## Work order
Would it be possible to reproduce every entry exactly, please?

────────
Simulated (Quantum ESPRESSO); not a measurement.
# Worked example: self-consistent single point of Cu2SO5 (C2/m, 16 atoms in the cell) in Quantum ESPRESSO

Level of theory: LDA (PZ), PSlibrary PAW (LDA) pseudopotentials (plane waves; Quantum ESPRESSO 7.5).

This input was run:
────────

## Result
Simulated (Quantum ESPRESSO); not a measurement.
# Worked example: self-consistent single point of Cu2SO5 (C2/m, 16 atoms in the cell) in Quantum ESPRESSO

Level of theory: LDA (PZ), PSlibrary PAW (LDA) pseudopotentials (plane waves; Quantum ESPRESSO 7.5).

This input was run:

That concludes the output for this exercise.